WORK INSTRUCTION
From the very first line down to the line containing "Computed with the", write out the material exactly as it appears, and no more.

MATERIAL PROVIDED
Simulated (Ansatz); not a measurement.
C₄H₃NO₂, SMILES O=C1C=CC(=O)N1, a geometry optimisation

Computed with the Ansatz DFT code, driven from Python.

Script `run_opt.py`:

YOUR SOLUTION
Simulated (Ansatz); not a measurement.
C₄H₃NO₂, SMILES O=C1C=CC(=O)N1, a geometry optimisation

Computed with the Ansatz DFT code, driven from Python.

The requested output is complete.